(Dataset entries):
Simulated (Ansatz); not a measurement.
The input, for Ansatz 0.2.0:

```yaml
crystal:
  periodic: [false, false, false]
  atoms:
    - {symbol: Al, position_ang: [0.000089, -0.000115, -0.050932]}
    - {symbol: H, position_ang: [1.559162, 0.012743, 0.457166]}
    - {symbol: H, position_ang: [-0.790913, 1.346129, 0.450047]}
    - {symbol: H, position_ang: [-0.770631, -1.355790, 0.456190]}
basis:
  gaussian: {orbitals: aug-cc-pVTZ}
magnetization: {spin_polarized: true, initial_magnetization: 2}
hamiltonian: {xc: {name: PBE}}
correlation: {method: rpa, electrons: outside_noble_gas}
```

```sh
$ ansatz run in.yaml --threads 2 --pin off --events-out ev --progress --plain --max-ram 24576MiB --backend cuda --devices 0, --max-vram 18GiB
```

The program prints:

(Required action):
Every line of the listing should be reproduced exactly.

(Expected answer):
Simulated (Ansatz); not a measurement.
The input, for Ansatz 0.2.0:

```yaml
crystal:
  periodic: [false, false, false]
  atoms:
    - {symbol: Al, position_ang: [0.000089, -0.000115, -0.050932]}
    - {symbol: H, position_ang: [1.559162, 0.012743, 0.457166]}
    - {symbol: H, position_ang: [-0.790913, 1.346129, 0.450047]}
    - {symbol: H, position_ang: [-0.770631, -1.355790, 0.456190]}
basis:
  gaussian: {orbitals: aug-cc-pVTZ}
magnetization: {spin_polarized: true, initial_magnetization: 2}
hamiltonian: {xc: {name: PBE}}
correlation: {method: rpa, electrons: outside_noble_gas}
```

```sh
$ ansatz run in.yaml --threads 2 --pin off --events-out ev --progress --plain --max-ram 24576MiB --backend cuda --devices 0, --max-vram 18GiB
```

The program prints:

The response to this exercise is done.